Work order - Provide the entries once more, identical in every word.

═════ Supplied data

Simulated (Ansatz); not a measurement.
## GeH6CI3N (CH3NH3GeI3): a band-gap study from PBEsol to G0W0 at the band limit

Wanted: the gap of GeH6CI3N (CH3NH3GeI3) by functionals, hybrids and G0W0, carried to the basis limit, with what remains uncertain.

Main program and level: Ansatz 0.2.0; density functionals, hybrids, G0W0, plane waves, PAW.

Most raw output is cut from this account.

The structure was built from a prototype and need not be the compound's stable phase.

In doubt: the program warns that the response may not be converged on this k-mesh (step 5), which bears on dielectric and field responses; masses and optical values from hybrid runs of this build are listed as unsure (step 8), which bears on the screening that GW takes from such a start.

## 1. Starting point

══════════

Answer space -
Simulated (Ansatz); not a measurement.
## GeH6CI3N (CH3NH3GeI3): a band-gap study from PBEsol to G0W0 at the band limit

Wanted: the gap of GeH6CI3N (CH3NH3GeI3) by functionals, hybrids and G0W0, carried to the basis limit, with what remains uncertain.

Main program and level: Ansatz 0.2.0; density functionals, hybrids, G0W0, plane waves, PAW.

Most raw output is cut from this account.

The structure was built from a prototype and need not be the compound's stable phase.

In doubt: the program warns that the response may not be converged on this k-mesh (step 5), which bears on dielectric and field responses; masses and optical values from hybrid runs of this build are listed as unsure (step 8), which bears on the screening that GW takes from such a start.

## 1. Starting point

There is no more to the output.